** INFORMATION PROVIDED **
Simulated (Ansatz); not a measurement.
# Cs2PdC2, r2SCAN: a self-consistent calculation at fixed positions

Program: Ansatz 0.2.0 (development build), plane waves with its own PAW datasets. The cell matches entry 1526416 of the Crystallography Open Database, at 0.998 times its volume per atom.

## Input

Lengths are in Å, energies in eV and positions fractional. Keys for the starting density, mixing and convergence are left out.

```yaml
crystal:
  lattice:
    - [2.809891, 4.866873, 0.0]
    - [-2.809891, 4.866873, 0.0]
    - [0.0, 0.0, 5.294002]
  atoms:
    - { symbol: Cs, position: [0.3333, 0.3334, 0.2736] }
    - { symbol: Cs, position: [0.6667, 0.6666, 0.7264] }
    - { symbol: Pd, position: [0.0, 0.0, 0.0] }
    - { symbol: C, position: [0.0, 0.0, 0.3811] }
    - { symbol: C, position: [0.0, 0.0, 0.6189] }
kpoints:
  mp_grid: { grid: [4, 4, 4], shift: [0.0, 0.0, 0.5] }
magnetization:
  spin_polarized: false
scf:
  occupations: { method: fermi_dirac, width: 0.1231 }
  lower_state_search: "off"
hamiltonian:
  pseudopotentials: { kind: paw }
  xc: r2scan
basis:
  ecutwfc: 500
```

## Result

** ASSIGNMENT **
The task requires an exact copy of all the lines above.

** WRITTEN REPLY **
Simulated (Ansatz); not a measurement.
# Cs2PdC2, r2SCAN: a self-consistent calculation at fixed positions

Program: Ansatz 0.2.0 (development build), plane waves with its own PAW datasets. The cell matches entry 1526416 of the Crystallography Open Database, at 0.998 times its volume per atom.

## Input

Lengths are in Å, energies in eV and positions fractional. Keys for the starting density, mixing and convergence are left out.

```yaml
crystal:
  lattice:
    - [2.809891, 4.866873, 0.0]
    - [-2.809891, 4.866873, 0.0]
    - [0.0, 0.0, 5.294002]
  atoms:
    - { symbol: Cs, position: [0.3333, 0.3334, 0.2736] }
    - { symbol: Cs, position: [0.6667, 0.6666, 0.7264] }
    - { symbol: Pd, position: [0.0, 0.0, 0.0] }
    - { symbol: C, position: [0.0, 0.0, 0.3811] }
    - { symbol: C, position: [0.0, 0.0, 0.6189] }
kpoints:
  mp_grid: { grid: [4, 4, 4], shift: [0.0, 0.0, 0.5] }
magnetization:
  spin_polarized: false
scf:
  occupations: { method: fermi_dirac, width: 0.1231 }
  lower_state_search: "off"
hamiltonian:
  pseudopotentials: { kind: paw }
  xc: r2scan
basis:
  ecutwfc: 500
```

## Result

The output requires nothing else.